Your task is to quote the listing below exactly, beginning with its first line and ending on the line bearing "A k mesh can".

————

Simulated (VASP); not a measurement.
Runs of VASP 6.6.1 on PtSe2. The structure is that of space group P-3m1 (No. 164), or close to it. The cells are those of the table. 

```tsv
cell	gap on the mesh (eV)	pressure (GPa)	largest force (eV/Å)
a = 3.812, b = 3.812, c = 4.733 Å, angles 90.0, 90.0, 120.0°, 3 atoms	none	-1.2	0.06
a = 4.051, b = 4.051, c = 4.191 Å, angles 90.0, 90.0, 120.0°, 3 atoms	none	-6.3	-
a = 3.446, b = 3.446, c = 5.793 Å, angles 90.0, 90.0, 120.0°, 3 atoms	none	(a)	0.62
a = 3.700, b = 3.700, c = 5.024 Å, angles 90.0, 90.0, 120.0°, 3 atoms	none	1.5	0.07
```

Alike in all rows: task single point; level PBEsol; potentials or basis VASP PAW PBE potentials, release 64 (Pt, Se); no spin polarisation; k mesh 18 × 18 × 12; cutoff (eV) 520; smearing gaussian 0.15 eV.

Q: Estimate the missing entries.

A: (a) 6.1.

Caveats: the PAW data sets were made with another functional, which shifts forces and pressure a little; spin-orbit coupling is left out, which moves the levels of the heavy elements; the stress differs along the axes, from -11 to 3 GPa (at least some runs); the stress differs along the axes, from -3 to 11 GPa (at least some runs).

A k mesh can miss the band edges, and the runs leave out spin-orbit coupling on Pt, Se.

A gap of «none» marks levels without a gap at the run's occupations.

————

• **ANSWER AREA**
Simulated (VASP); not a measurement.
Runs of VASP 6.6.1 on PtSe2. The structure is that of space group P-3m1 (No. 164), or close to it. The cells are those of the table. 

```tsv
cell	gap on the mesh (eV)	pressure (GPa)	largest force (eV/Å)
a = 3.812, b = 3.812, c = 4.733 Å, angles 90.0, 90.0, 120.0°, 3 atoms	none	-1.2	0.06
a = 4.051, b = 4.051, c = 4.191 Å, angles 90.0, 90.0, 120.0°, 3 atoms	none	-6.3	-
a = 3.446, b = 3.446, c = 5.793 Å, angles 90.0, 90.0, 120.0°, 3 atoms	none	(a)	0.62
a = 3.700, b = 3.700, c = 5.024 Å, angles 90.0, 90.0, 120.0°, 3 atoms	none	1.5	0.07
```

Alike in all rows: task single point; level PBEsol; potentials or basis VASP PAW PBE potentials, release 64 (Pt, Se); no spin polarisation; k mesh 18 × 18 × 12; cutoff (eV) 520; smearing gaussian 0.15 eV.

Q: Estimate the missing entries.

A: (a) 6.1.

Caveats: the PAW data sets were made with another functional, which shifts forces and pressure a little; spin-orbit coupling is left out, which moves the levels of the heavy elements; the stress differs along the axes, from -11 to 3 GPa (at least some runs); the stress differs along the axes, from -3 to 11 GPa (at least some runs).

A k mesh can miss the band edges, and the runs leave out spin-orbit coupling on Pt, Se.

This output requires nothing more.